WORK REQUEST ▸ Your task is to copy the lines of the data below from the line holding "The cell holds" through the line holding "- settings of", inclusive, exactly and with nothing added.

SOURCE INFORMATION ▸
=== Begin Enclosure ===

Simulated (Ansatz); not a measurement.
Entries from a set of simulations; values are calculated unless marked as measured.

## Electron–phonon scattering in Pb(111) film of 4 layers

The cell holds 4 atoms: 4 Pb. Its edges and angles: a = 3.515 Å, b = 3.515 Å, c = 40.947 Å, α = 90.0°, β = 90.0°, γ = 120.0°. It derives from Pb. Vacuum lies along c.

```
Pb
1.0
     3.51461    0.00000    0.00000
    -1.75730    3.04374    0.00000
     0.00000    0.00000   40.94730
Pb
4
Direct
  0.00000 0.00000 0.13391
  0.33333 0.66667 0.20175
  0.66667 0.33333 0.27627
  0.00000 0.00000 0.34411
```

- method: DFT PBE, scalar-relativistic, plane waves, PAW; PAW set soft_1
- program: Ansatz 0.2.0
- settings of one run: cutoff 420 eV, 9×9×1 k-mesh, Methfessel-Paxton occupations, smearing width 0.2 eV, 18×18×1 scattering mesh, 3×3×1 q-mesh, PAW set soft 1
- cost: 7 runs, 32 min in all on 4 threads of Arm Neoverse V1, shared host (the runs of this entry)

=== End Enclosure ===

TASK OUTPUT ▸
The cell holds 4 atoms: 4 Pb. Its edges and angles: a = 3.515 Å, b = 3.515 Å, c = 40.947 Å, α = 90.0°, β = 90.0°, γ = 120.0°. It derives from Pb. Vacuum lies along c.

```
Pb
1.0
     3.51461    0.00000    0.00000
    -1.75730    3.04374    0.00000
     0.00000    0.00000   40.94730
Pb
4
Direct
  0.00000 0.00000 0.13391
  0.33333 0.66667 0.20175
  0.66667 0.33333 0.27627
  0.00000 0.00000 0.34411
```

- method: DFT PBE, scalar-relativistic, plane waves, PAW; PAW set soft_1
- program: Ansatz 0.2.0
- settings of one run: cutoff 420 eV, 9×9×1 k-mesh, Methfessel-Paxton occupations, smearing width 0.2 eV, 18×18×1 scattering mesh, 3×3×1 q-mesh, PAW set soft 1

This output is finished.